◆ **Assigned task**
Go through the listing below from its first line and repeat each line exactly, ending at the line containing "## (1) The structure" and including it.

_ _ _

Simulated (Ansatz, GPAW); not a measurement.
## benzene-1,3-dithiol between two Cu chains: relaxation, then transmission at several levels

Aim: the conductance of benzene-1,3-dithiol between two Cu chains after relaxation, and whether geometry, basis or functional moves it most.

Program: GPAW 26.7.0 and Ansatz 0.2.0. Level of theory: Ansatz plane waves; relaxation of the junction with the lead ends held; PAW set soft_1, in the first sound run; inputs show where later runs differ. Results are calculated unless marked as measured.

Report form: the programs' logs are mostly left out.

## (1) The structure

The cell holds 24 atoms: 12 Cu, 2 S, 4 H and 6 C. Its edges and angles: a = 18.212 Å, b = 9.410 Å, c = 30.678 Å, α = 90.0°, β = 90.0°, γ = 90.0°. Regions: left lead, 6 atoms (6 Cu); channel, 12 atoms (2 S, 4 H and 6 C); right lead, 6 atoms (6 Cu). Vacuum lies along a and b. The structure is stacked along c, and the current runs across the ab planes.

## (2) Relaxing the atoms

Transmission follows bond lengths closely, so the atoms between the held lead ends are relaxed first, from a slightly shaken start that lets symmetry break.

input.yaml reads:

_ _ _

◆ **Exercise answer**
Simulated (Ansatz, GPAW); not a measurement.
## benzene-1,3-dithiol between two Cu chains: relaxation, then transmission at several levels

Aim: the conductance of benzene-1,3-dithiol between two Cu chains after relaxation, and whether geometry, basis or functional moves it most.

Program: GPAW 26.7.0 and Ansatz 0.2.0. Level of theory: Ansatz plane waves; relaxation of the junction with the lead ends held; PAW set soft_1, in the first sound run; inputs show where later runs differ. Results are calculated unless marked as measured.

Report form: the programs' logs are mostly left out.

## (1) The structure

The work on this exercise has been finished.